## DATASET RECORDS
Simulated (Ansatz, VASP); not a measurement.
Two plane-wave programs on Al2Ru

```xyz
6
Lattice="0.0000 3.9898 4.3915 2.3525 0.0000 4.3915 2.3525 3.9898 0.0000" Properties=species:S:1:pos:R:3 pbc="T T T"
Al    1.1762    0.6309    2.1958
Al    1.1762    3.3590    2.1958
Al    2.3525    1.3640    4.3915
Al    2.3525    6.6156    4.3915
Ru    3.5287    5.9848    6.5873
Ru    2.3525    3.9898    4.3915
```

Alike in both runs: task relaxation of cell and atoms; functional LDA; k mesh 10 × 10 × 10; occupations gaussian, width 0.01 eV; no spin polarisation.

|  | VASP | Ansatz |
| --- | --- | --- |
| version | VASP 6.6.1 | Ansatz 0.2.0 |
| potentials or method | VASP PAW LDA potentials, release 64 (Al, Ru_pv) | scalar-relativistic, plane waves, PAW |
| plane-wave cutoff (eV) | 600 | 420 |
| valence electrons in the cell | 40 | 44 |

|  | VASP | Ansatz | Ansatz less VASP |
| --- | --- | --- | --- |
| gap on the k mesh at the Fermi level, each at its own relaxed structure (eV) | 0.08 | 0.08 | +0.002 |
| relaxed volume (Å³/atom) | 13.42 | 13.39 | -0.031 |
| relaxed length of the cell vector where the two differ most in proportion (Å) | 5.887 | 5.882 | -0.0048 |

## TASK ITEM
An exact transcription of the lines from the start of the listing through the line bearing "13.39 | -0.031 |" is the whole answer.

## WRITTEN RESPONSE
Simulated (Ansatz, VASP); not a measurement.
Two plane-wave programs on Al2Ru

```xyz
6
Lattice="0.0000 3.9898 4.3915 2.3525 0.0000 4.3915 2.3525 3.9898 0.0000" Properties=species:S:1:pos:R:3 pbc="T T T"
Al    1.1762    0.6309    2.1958
Al    1.1762    3.3590    2.1958
Al    2.3525    1.3640    4.3915
Al    2.3525    6.6156    4.3915
Ru    3.5287    5.9848    6.5873
Ru    2.3525    3.9898    4.3915
```

Alike in both runs: task relaxation of cell and atoms; functional LDA; k mesh 10 × 10 × 10; occupations gaussian, width 0.01 eV; no spin polarisation.

|  | VASP | Ansatz |
| --- | --- | --- |
| version | VASP 6.6.1 | Ansatz 0.2.0 |
| potentials or method | VASP PAW LDA potentials, release 64 (Al, Ru_pv) | scalar-relativistic, plane waves, PAW |
| plane-wave cutoff (eV) | 600 | 420 |
| valence electrons in the cell | 40 | 44 |

|  | VASP | Ansatz | Ansatz less VASP |
| --- | --- | --- | --- |
| gap on the k mesh at the Fermi level, each at its own relaxed structure (eV) | 0.08 | 0.08 | +0.002 |
| relaxed volume (Å³/atom) | 13.42 | 13.39 | -0.031 |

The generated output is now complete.